_Excerpted data:_
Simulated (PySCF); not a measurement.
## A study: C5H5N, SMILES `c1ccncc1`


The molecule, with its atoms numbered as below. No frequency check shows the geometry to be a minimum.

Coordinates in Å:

_Requirement:_ Return the entries above word for word.

_Answer box:_
Simulated (PySCF); not a measurement.
## A study: C5H5N, SMILES `c1ccncc1`


The molecule, with its atoms numbered as below. No frequency check shows the geometry to be a minimum.

Coordinates in Å:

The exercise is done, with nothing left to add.